* * * * *
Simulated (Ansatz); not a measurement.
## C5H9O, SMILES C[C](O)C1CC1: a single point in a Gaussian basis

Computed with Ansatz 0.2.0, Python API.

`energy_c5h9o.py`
* * * * *

**ACTION ITEM**
All lines from the beginning of the entries through the line marked "Computed with Ansatz 0.2.0, Python API." are to be output exactly; nothing else belongs in the answer.

**WRITTEN REPLY**
Simulated (Ansatz); not a measurement.
## C5H9O, SMILES C[C](O)C1CC1: a single point in a Gaussian basis

Computed with Ansatz 0.2.0, Python API.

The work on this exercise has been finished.